··· INPUT DATA

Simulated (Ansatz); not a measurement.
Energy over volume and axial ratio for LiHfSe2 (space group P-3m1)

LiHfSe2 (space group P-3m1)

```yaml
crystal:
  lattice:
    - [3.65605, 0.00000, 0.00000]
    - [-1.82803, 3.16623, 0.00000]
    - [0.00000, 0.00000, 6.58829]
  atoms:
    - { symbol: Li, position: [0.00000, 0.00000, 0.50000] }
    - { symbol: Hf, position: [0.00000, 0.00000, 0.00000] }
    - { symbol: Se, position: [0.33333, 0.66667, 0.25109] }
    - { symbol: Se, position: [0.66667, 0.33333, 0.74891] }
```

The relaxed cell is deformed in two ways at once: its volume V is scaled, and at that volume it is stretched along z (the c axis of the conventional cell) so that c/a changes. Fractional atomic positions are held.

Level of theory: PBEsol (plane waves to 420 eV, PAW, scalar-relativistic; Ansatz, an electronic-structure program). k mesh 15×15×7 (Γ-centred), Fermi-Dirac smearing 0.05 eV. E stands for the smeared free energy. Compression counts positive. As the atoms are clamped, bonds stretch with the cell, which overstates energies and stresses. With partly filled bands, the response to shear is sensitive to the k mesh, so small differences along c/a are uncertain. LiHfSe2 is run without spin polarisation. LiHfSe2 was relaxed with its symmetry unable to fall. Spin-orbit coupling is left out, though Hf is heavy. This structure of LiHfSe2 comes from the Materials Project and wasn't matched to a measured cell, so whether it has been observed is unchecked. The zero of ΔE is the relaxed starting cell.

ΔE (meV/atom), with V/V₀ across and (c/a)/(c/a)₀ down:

······

— REQUIREMENT —
The expected response is the material above given again line by line, from its first line to the line holding "Level of theory: PBEsol", inclusive.

— RESPONSE BOX —
Simulated (Ansatz); not a measurement.
Energy over volume and axial ratio for LiHfSe2 (space group P-3m1)

LiHfSe2 (space group P-3m1)

```yaml
crystal:
  lattice:
    - [3.65605, 0.00000, 0.00000]
    - [-1.82803, 3.16623, 0.00000]
    - [0.00000, 0.00000, 6.58829]
  atoms:
    - { symbol: Li, position: [0.00000, 0.00000, 0.50000] }
    - { symbol: Hf, position: [0.00000, 0.00000, 0.00000] }
    - { symbol: Se, position: [0.33333, 0.66667, 0.25109] }
    - { symbol: Se, position: [0.66667, 0.33333, 0.74891] }
```

The relaxed cell is deformed in two ways at once: its volume V is scaled, and at that volume it is stretched along z (the c axis of the conventional cell) so that c/a changes. Fractional atomic positions are held.

Level of theory: PBEsol (plane waves to 420 eV, PAW, scalar-relativistic; Ansatz, an electronic-structure program). k mesh 15×15×7 (Γ-centred), Fermi-Dirac smearing 0.05 eV. E stands for the smeared free energy. Compression counts positive. As the atoms are clamped, bonds stretch with the cell, which overstates energies and stresses. With partly filled bands, the response to shear is sensitive to the k mesh, so small differences along c/a are uncertain. LiHfSe2 is run without spin polarisation. LiHfSe2 was relaxed with its symmetry unable to fall. Spin-orbit coupling is left out, though Hf is heavy. This structure of LiHfSe2 comes from the Materials Project and wasn't matched to a measured cell, so whether it has been observed is unchecked. The zero of ΔE is the relaxed starting cell.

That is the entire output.